Work item.
Each entry has to be printed again exactly.

Excerpted data.

>>>>

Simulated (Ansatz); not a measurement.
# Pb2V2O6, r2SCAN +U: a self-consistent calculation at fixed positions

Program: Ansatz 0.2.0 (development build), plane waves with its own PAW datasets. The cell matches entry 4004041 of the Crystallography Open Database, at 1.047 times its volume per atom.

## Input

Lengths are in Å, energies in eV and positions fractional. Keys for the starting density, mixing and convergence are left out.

<<<<

Problem solution.
Simulated (Ansatz); not a measurement.
# Pb2V2O6, r2SCAN +U: a self-consistent calculation at fixed positions

Program: Ansatz 0.2.0 (development build), plane waves with its own PAW datasets. The cell matches entry 4004041 of the Crystallography Open Database, at 1.047 times its volume per atom.

## Input

Lengths are in Å, energies in eV and positions fractional. Keys for the starting density, mixing and convergence are left out.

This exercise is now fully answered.